-- Source material --
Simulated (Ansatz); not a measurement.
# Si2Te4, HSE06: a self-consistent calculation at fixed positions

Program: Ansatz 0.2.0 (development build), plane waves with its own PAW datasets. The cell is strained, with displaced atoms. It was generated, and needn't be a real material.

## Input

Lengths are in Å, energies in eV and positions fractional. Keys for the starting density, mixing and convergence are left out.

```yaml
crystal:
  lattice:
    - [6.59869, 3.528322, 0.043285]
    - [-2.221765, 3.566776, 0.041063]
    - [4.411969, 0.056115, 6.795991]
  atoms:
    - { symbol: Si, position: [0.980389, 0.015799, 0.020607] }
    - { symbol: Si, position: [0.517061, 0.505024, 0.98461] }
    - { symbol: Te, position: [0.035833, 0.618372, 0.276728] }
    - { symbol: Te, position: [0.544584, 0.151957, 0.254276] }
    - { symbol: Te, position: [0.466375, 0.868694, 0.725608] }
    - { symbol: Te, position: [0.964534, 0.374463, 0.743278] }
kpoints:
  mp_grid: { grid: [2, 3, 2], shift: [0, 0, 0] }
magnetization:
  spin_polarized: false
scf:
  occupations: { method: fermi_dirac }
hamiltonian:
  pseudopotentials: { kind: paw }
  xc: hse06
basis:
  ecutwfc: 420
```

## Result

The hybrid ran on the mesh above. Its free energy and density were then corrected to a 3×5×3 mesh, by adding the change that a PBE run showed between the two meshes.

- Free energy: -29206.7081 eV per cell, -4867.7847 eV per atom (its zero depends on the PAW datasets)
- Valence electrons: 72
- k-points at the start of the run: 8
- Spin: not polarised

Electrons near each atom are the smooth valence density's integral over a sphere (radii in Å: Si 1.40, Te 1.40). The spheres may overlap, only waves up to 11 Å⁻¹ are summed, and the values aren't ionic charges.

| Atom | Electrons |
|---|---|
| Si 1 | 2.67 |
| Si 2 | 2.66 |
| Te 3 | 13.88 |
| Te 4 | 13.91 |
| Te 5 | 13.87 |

-- Required action --
Reproduce the listing above exactly as far as the line with "4 | 13.91 |", that line included.

-- Written response --
Simulated (Ansatz); not a measurement.
# Si2Te4, HSE06: a self-consistent calculation at fixed positions

Program: Ansatz 0.2.0 (development build), plane waves with its own PAW datasets. The cell is strained, with displaced atoms. It was generated, and needn't be a real material.

## Input

Lengths are in Å, energies in eV and positions fractional. Keys for the starting density, mixing and convergence are left out.

```yaml
crystal:
  lattice:
    - [6.59869, 3.528322, 0.043285]
    - [-2.221765, 3.566776, 0.041063]
    - [4.411969, 0.056115, 6.795991]
  atoms:
    - { symbol: Si, position: [0.980389, 0.015799, 0.020607] }
    - { symbol: Si, position: [0.517061, 0.505024, 0.98461] }
    - { symbol: Te, position: [0.035833, 0.618372, 0.276728] }
    - { symbol: Te, position: [0.544584, 0.151957, 0.254276] }
    - { symbol: Te, position: [0.466375, 0.868694, 0.725608] }
    - { symbol: Te, position: [0.964534, 0.374463, 0.743278] }
kpoints:
  mp_grid: { grid: [2, 3, 2], shift: [0, 0, 0] }
magnetization:
  spin_polarized: false
scf:
  occupations: { method: fermi_dirac }
hamiltonian:
  pseudopotentials: { kind: paw }
  xc: hse06
basis:
  ecutwfc: 420
```

## Result

The hybrid ran on the mesh above. Its free energy and density were then corrected to a 3×5×3 mesh, by adding the change that a PBE run showed between the two meshes.

- Free energy: -29206.7081 eV per cell, -4867.7847 eV per atom (its zero depends on the PAW datasets)
- Valence electrons: 72
- k-points at the start of the run: 8
- Spin: not polarised

Electrons near each atom are the smooth valence density's integral over a sphere (radii in Å: Si 1.40, Te 1.40). The spheres may overlap, only waves up to 11 Å⁻¹ are summed, and the values aren't ionic charges.

| Atom | Electrons |
|---|---|
| Si 1 | 2.67 |
| Si 2 | 2.66 |
| Te 3 | 13.88 |
| Te 4 | 13.91 |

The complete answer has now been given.